- [Supplied material]
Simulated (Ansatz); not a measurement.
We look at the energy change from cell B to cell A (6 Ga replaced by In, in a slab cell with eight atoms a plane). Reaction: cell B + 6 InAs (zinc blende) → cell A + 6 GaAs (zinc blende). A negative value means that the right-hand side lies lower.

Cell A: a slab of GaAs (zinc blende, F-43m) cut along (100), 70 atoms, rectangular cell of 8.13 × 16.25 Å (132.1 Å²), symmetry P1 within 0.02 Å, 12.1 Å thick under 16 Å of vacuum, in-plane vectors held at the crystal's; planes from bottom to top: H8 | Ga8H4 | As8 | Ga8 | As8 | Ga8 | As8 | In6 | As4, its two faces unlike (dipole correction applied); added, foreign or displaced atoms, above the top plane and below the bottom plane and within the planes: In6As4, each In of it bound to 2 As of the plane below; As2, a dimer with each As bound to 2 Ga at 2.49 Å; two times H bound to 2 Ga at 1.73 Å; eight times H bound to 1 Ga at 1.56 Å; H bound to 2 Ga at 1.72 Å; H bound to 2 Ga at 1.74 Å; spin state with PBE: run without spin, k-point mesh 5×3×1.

- [Assignment]
Every entry needs to be written out again, exactly as given.

- [Answer space]
Simulated (Ansatz); not a measurement.
We look at the energy change from cell B to cell A (6 Ga replaced by In, in a slab cell with eight atoms a plane). Reaction: cell B + 6 InAs (zinc blende) → cell A + 6 GaAs (zinc blende). A negative value means that the right-hand side lies lower.

Cell A: a slab of GaAs (zinc blende, F-43m) cut along (100), 70 atoms, rectangular cell of 8.13 × 16.25 Å (132.1 Å²), symmetry P1 within 0.02 Å, 12.1 Å thick under 16 Å of vacuum, in-plane vectors held at the crystal's; planes from bottom to top: H8 | Ga8H4 | As8 | Ga8 | As8 | Ga8 | As8 | In6 | As4, its two faces unlike (dipole correction applied); added, foreign or displaced atoms, above the top plane and below the bottom plane and within the planes: In6As4, each In of it bound to 2 As of the plane below; As2, a dimer with each As bound to 2 Ga at 2.49 Å; two times H bound to 2 Ga at 1.73 Å; eight times H bound to 1 Ga at 1.56 Å; H bound to 2 Ga at 1.72 Å; H bound to 2 Ga at 1.74 Å; spin state with PBE: run without spin, k-point mesh 5×3×1.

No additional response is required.